_Work item_. Please repeat the data exactly, leaving nothing out.

_Data supplied_.
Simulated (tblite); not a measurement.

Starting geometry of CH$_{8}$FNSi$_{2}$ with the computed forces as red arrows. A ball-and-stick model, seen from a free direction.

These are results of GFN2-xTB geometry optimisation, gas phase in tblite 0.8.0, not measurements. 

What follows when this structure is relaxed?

_Response_.
Simulated (tblite); not a measurement.

Starting geometry of CH$_{8}$FNSi$_{2}$ with the computed forces as red arrows. A ball-and-stick model, seen from a free direction.

These are results of GFN2-xTB geometry optimisation, gas phase in tblite 0.8.0, not measurements. 

What follows when this structure is relaxed?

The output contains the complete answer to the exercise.